- **Work task**
Output must match the data below exactly from its first line through the line that contains "### Step 1. Set-up", with no other line.

##############################

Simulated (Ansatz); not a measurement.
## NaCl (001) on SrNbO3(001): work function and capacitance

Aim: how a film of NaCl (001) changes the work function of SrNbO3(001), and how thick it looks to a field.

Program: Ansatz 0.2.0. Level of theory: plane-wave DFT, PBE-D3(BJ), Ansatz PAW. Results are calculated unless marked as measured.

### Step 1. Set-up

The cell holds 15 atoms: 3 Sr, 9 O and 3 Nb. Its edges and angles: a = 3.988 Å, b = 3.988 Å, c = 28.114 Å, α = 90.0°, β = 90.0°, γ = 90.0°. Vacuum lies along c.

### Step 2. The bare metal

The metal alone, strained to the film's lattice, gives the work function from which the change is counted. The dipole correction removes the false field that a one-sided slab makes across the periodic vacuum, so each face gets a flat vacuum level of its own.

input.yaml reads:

##############################

- **Exercise answer**
Simulated (Ansatz); not a measurement.
## NaCl (001) on SrNbO3(001): work function and capacitance

Aim: how a film of NaCl (001) changes the work function of SrNbO3(001), and how thick it looks to a field.

Program: Ansatz 0.2.0. Level of theory: plane-wave DFT, PBE-D3(BJ), Ansatz PAW. Results are calculated unless marked as measured.

### Step 1. Set-up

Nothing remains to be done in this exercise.